WORK ORDER => Set down the entries once more, exactly as given.

DATASET CONTENT Block Start

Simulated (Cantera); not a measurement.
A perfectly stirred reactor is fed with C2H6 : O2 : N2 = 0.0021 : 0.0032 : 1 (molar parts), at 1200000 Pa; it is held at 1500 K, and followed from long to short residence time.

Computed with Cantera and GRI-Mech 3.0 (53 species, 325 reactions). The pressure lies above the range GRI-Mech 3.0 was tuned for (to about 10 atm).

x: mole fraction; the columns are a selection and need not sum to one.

DATASET CONTENT Block End

EXERCISE RESPONSE =>
Simulated (Cantera); not a measurement.
A perfectly stirred reactor is fed with C2H6 : O2 : N2 = 0.0021 : 0.0032 : 1 (molar parts), at 1200000 Pa; it is held at 1500 K, and followed from long to short residence time.

Computed with Cantera and GRI-Mech 3.0 (53 species, 325 reactions). The pressure lies above the range GRI-Mech 3.0 was tuned for (to about 10 atm).

x: mole fraction; the columns are a selection and need not sum to one.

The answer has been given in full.